=== DATASET CONTENT ===
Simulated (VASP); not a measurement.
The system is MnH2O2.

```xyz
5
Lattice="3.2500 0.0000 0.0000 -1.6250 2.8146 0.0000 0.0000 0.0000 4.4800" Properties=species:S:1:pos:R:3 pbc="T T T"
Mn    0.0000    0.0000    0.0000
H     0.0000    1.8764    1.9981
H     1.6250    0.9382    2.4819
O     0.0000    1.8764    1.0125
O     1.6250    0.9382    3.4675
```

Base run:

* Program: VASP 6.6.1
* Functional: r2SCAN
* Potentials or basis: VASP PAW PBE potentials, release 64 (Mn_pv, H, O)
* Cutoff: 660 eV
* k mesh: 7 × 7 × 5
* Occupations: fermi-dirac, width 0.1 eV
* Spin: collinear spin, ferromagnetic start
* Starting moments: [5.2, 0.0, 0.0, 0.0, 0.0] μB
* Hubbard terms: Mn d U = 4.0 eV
===

● WORK TASK:
Your task is to retype all of the records exactly.

● EXERCISE OUTPUT:
Simulated (VASP); not a measurement.
The system is MnH2O2.

```xyz
5
Lattice="3.2500 0.0000 0.0000 -1.6250 2.8146 0.0000 0.0000 0.0000 4.4800" Properties=species:S:1:pos:R:3 pbc="T T T"
Mn    0.0000    0.0000    0.0000
H     0.0000    1.8764    1.9981
H     1.6250    0.9382    2.4819
O     0.0000    1.8764    1.0125
O     1.6250    0.9382    3.4675
```

Base run:

* Program: VASP 6.6.1
* Functional: r2SCAN
* Potentials or basis: VASP PAW PBE potentials, release 64 (Mn_pv, H, O)
* Cutoff: 660 eV
* k mesh: 7 × 7 × 5
* Occupations: fermi-dirac, width 0.1 eV
* Spin: collinear spin, ferromagnetic start
* Starting moments: [5.2, 0.0, 0.0, 0.0, 0.0] μB
* Hubbard terms: Mn d U = 4.0 eV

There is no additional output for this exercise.